Provided information Block Start

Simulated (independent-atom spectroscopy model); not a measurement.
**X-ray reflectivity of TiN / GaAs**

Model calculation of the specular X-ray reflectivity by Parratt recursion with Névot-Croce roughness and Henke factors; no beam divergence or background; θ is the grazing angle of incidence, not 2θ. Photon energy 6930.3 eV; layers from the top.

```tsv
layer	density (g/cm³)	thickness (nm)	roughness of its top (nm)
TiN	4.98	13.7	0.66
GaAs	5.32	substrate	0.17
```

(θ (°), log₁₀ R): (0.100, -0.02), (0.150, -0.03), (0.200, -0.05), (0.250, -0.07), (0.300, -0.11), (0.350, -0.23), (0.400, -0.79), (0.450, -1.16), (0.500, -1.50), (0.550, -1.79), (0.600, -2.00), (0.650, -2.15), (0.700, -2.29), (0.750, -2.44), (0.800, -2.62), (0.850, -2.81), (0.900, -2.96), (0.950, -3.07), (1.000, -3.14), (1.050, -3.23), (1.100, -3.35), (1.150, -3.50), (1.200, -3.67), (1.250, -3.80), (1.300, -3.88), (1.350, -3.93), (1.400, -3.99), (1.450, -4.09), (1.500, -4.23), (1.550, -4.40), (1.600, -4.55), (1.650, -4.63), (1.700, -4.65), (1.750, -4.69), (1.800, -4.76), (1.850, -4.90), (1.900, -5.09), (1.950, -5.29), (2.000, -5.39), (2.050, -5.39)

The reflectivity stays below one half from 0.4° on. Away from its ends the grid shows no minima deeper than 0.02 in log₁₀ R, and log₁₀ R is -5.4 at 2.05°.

Provided information Block End

• Work order
Go to the line in the material above that contains "TiN / GaAs**" and copy exactly from there through the line that contains "(θ (°), log₁₀", stopping after it.

• Result
**X-ray reflectivity of TiN / GaAs**

Model calculation of the specular X-ray reflectivity by Parratt recursion with Névot-Croce roughness and Henke factors; no beam divergence or background; θ is the grazing angle of incidence, not 2θ. Photon energy 6930.3 eV; layers from the top.

```tsv
layer	density (g/cm³)	thickness (nm)	roughness of its top (nm)
TiN	4.98	13.7	0.66
GaAs	5.32	substrate	0.17
```

(θ (°), log₁₀ R): (0.100, -0.02), (0.150, -0.03), (0.200, -0.05), (0.250, -0.07), (0.300, -0.11), (0.350, -0.23), (0.400, -0.79), (0.450, -1.16), (0.500, -1.50), (0.550, -1.79), (0.600, -2.00), (0.650, -2.15), (0.700, -2.29), (0.750, -2.44), (0.800, -2.62), (0.850, -2.81), (0.900, -2.96), (0.950, -3.07), (1.000, -3.14), (1.050, -3.23), (1.100, -3.35), (1.150, -3.50), (1.200, -3.67), (1.250, -3.80), (1.300, -3.88), (1.350, -3.93), (1.400, -3.99), (1.450, -4.09), (1.500, -4.23), (1.550, -4.40), (1.600, -4.55), (1.650, -4.63), (1.700, -4.65), (1.750, -4.69), (1.800, -4.76), (1.850, -4.90), (1.900, -5.09), (1.950, -5.29), (2.000, -5.39), (2.050, -5.39)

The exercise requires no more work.